**Activity:**
Starting at the top of the entries below, set down every line exactly, please, until you reach the line with "Compare these two", which is included too.

□ □ □ □

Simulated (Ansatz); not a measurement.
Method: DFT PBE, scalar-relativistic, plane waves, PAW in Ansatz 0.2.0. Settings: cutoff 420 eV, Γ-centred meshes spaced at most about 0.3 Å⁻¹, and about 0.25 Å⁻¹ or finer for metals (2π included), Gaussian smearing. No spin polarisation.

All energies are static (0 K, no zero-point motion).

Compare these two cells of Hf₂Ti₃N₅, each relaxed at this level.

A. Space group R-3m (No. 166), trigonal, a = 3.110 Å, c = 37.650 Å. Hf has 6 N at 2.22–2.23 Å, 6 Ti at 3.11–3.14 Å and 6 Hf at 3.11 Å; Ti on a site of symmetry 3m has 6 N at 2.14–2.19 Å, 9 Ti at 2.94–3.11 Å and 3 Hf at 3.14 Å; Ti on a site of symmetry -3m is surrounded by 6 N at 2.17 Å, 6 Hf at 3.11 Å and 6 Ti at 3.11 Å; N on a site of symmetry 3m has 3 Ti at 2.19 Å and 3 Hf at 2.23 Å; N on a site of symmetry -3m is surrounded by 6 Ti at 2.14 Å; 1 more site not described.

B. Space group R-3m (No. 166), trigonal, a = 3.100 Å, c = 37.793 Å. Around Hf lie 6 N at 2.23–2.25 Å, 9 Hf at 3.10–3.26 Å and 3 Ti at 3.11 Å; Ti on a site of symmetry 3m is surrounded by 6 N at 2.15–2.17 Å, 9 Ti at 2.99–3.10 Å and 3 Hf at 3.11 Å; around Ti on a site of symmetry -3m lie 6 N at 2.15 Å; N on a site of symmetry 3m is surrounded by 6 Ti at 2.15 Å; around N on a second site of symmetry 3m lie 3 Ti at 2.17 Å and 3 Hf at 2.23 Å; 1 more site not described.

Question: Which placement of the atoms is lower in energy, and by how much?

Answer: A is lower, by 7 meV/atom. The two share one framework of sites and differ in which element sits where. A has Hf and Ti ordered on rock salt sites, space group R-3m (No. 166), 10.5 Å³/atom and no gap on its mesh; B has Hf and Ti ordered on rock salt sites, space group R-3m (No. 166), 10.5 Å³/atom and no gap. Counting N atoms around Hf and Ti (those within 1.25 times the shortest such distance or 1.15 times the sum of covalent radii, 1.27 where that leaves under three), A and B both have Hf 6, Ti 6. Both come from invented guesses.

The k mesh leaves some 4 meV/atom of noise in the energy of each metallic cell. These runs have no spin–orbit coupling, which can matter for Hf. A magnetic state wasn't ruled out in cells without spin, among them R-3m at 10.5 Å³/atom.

□ □ □ □

**Task solution:**
Simulated (Ansatz); not a measurement.
Method: DFT PBE, scalar-relativistic, plane waves, PAW in Ansatz 0.2.0. Settings: cutoff 420 eV, Γ-centred meshes spaced at most about 0.3 Å⁻¹, and about 0.25 Å⁻¹ or finer for metals (2π included), Gaussian smearing. No spin polarisation.

All energies are static (0 K, no zero-point motion).

Compare these two cells of Hf₂Ti₃N₅, each relaxed at this level.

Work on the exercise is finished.